BEGIN Data

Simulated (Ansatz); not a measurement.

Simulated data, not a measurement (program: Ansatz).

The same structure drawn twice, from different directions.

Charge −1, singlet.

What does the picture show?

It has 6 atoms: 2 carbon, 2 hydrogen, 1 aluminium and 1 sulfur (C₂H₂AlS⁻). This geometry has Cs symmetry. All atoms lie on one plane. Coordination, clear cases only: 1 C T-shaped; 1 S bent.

END Data

Print the records once more, exactly as they were given.

Simulated (Ansatz); not a measurement.

Simulated data, not a measurement (program: Ansatz).

The same structure drawn twice, from different directions.

Charge −1, singlet.

What does the picture show?

It has 6 atoms: 2 carbon, 2 hydrogen, 1 aluminium and 1 sulfur (C₂H₂AlS⁻). This geometry has Cs symmetry. All atoms lie on one plane. Coordination, clear cases only: 1 C T-shaped; 1 S bent.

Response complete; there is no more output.